* **Work item**
Every entry, exactly as given, must be retyped.

Records shown Block Start

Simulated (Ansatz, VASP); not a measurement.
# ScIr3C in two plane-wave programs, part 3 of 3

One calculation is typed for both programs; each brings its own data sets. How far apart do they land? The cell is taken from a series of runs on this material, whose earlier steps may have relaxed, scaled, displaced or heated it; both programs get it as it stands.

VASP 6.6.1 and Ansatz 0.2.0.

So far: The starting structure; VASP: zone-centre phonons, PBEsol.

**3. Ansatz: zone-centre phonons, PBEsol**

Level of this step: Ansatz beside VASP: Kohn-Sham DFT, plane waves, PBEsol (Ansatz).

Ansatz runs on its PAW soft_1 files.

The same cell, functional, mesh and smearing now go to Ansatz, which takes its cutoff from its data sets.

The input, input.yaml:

Records shown Block End

* **Task output**
Simulated (Ansatz, VASP); not a measurement.
# ScIr3C in two plane-wave programs, part 3 of 3

One calculation is typed for both programs; each brings its own data sets. How far apart do they land? The cell is taken from a series of runs on this material, whose earlier steps may have relaxed, scaled, displaced or heated it; both programs get it as it stands.

VASP 6.6.1 and Ansatz 0.2.0.

So far: The starting structure; VASP: zone-centre phonons, PBEsol.

**3. Ansatz: zone-centre phonons, PBEsol**

Level of this step: Ansatz beside VASP: Kohn-Sham DFT, plane waves, PBEsol (Ansatz).

Ansatz runs on its PAW soft_1 files.

The same cell, functional, mesh and smearing now go to Ansatz, which takes its cutoff from its data sets.

The input, input.yaml:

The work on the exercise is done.